+---+

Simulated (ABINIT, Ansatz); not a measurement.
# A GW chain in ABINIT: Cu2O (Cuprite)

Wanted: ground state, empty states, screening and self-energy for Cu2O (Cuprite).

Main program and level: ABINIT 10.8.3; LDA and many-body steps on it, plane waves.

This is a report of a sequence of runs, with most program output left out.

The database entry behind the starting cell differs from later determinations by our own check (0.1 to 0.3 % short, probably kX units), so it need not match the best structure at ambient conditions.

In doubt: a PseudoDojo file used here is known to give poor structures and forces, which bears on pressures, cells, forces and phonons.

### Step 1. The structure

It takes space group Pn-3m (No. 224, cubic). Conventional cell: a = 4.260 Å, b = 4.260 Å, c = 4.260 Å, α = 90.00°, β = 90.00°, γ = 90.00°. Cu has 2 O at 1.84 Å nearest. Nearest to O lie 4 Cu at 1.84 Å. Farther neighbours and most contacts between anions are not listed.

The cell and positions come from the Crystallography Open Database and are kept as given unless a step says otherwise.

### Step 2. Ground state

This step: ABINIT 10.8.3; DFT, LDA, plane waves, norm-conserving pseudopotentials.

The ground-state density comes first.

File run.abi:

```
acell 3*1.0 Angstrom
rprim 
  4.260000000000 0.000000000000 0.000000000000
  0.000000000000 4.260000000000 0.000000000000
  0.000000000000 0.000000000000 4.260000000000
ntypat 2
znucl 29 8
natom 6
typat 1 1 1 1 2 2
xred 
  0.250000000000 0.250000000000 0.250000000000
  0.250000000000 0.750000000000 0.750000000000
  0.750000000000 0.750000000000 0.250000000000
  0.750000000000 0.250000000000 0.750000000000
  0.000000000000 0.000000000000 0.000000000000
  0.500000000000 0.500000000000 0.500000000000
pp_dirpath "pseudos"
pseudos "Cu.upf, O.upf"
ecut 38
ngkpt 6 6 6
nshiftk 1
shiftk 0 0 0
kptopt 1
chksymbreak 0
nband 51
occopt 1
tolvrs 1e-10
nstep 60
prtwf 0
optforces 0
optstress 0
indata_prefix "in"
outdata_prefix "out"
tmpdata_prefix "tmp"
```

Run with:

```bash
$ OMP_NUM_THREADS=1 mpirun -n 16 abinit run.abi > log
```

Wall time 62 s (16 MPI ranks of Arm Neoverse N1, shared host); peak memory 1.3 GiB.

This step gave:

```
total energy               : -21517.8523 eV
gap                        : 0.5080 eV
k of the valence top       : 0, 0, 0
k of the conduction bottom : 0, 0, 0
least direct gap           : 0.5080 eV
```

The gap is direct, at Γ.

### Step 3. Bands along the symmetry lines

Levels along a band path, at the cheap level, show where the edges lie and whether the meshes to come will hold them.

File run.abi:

+---+

Everything from the line containing "### Step 1. The structure" through the line containing "### Step 2. Ground state" in the material above should be retyped exactly, both ends included, and nothing more.

### Step 1. The structure

It takes space group Pn-3m (No. 224, cubic). Conventional cell: a = 4.260 Å, b = 4.260 Å, c = 4.260 Å, α = 90.00°, β = 90.00°, γ = 90.00°. Cu has 2 O at 1.84 Å nearest. Nearest to O lie 4 Cu at 1.84 Å. Farther neighbours and most contacts between anions are not listed.

The cell and positions come from the Crystallography Open Database and are kept as given unless a step says otherwise.

### Step 2. Ground state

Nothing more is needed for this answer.